**WORK ITEM:**
For each record that follows, write out an identical copy.

....

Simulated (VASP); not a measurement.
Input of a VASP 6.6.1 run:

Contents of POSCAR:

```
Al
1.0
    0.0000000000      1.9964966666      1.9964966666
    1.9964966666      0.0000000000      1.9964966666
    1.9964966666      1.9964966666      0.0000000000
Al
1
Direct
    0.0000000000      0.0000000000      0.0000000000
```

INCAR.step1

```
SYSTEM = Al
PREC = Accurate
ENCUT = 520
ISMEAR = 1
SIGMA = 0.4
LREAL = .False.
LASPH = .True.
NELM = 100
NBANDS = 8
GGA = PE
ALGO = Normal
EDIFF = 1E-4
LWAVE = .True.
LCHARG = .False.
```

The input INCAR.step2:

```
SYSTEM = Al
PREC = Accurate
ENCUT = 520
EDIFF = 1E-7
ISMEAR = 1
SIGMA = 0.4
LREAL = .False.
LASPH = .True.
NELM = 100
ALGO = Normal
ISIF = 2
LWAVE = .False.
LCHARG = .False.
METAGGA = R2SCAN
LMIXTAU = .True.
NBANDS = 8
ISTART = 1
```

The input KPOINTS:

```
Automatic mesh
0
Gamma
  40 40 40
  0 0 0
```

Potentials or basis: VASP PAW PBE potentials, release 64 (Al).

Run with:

....

**YOUR SOLUTION:**
Simulated (VASP); not a measurement.
Input of a VASP 6.6.1 run:

Contents of POSCAR:

```
Al
1.0
    0.0000000000      1.9964966666      1.9964966666
    1.9964966666      0.0000000000      1.9964966666
    1.9964966666      1.9964966666      0.0000000000
Al
1
Direct
    0.0000000000      0.0000000000      0.0000000000
```

INCAR.step1

```
SYSTEM = Al
PREC = Accurate
ENCUT = 520
ISMEAR = 1
SIGMA = 0.4
LREAL = .False.
LASPH = .True.
NELM = 100
NBANDS = 8
GGA = PE
ALGO = Normal
EDIFF = 1E-4
LWAVE = .True.
LCHARG = .False.
```

The input INCAR.step2:

```
SYSTEM = Al
PREC = Accurate
ENCUT = 520
EDIFF = 1E-7
ISMEAR = 1
SIGMA = 0.4
LREAL = .False.
LASPH = .True.
NELM = 100
ALGO = Normal
ISIF = 2
LWAVE = .False.
LCHARG = .False.
METAGGA = R2SCAN
LMIXTAU = .True.
NBANDS = 8
ISTART = 1
```

The input KPOINTS:

```
Automatic mesh
0
Gamma
  40 40 40
  0 0 0
```

Potentials or basis: VASP PAW PBE potentials, release 64 (Al).

Run with:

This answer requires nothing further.